_Assignment_.
Each line of the records needs to come back exactly as written.

──────── Excerpted records ────────

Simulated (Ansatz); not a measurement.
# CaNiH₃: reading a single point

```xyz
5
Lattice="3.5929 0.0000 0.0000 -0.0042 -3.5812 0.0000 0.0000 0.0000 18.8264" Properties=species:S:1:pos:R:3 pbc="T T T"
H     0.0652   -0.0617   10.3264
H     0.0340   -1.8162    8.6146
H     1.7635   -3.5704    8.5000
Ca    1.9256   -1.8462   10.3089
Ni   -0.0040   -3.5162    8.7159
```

────────

_Task output_.
Simulated (Ansatz); not a measurement.
# CaNiH₃: reading a single point

```xyz
5
Lattice="3.5929 0.0000 0.0000 -0.0042 -3.5812 0.0000 0.0000 0.0000 18.8264" Properties=species:S:1:pos:R:3 pbc="T T T"
H     0.0652   -0.0617   10.3264
H     0.0340   -1.8162    8.6146
H     1.7635   -3.5704    8.5000
Ca    1.9256   -1.8462   10.3089
Ni   -0.0040   -3.5162    8.7159
```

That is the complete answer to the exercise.